**WORK INSTRUCTION**
Starting at the first line of the records below, transcribe each line exactly, ending with the line that contains "Output of a".

**SUPPLIED ENTRIES**
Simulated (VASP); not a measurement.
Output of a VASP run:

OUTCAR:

**RESPONSE AREA**
Simulated (VASP); not a measurement.
Output of a VASP run:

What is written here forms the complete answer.